Supplied entries —
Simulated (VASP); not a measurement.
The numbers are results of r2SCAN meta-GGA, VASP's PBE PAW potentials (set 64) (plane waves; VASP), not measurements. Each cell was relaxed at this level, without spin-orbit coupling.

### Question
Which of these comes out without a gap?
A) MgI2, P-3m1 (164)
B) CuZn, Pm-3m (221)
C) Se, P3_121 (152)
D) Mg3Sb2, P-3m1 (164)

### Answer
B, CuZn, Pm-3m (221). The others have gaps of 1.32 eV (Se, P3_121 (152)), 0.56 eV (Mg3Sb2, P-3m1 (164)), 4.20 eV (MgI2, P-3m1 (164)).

Work request —
Every line above from the line with "The numbers are" to the line with "A) MgI2, P-3m1 (164)", both included, must be reproduced exactly, and no other line may appear.

Written response —
The numbers are results of r2SCAN meta-GGA, VASP's PBE PAW potentials (set 64) (plane waves; VASP), not measurements. Each cell was relaxed at this level, without spin-orbit coupling.

### Question
Which of these comes out without a gap?
A) MgI2, P-3m1 (164)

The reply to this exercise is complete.